Repeat the records below exactly, beginning at the first line and finishing with the line that contains "HNO3: 5 atoms, total".

---------- INFORMATION PROVIDED ----------

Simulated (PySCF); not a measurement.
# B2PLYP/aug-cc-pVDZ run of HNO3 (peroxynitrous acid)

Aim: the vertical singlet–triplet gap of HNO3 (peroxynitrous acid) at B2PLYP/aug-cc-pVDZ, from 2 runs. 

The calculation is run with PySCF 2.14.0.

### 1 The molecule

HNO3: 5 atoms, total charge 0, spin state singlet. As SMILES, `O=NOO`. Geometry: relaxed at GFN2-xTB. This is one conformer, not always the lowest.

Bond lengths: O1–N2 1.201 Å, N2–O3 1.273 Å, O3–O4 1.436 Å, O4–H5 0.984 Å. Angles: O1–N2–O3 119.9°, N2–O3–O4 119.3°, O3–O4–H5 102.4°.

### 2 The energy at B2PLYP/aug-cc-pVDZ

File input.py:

----------

REPLY:
Simulated (PySCF); not a measurement.
# B2PLYP/aug-cc-pVDZ run of HNO3 (peroxynitrous acid)

Aim: the vertical singlet–triplet gap of HNO3 (peroxynitrous acid) at B2PLYP/aug-cc-pVDZ, from 2 runs. 

The calculation is run with PySCF 2.14.0.

### 1 The molecule

HNO3: 5 atoms, total charge 0, spin state singlet. As SMILES, `O=NOO`. Geometry: relaxed at GFN2-xTB. This is one conformer, not always the lowest.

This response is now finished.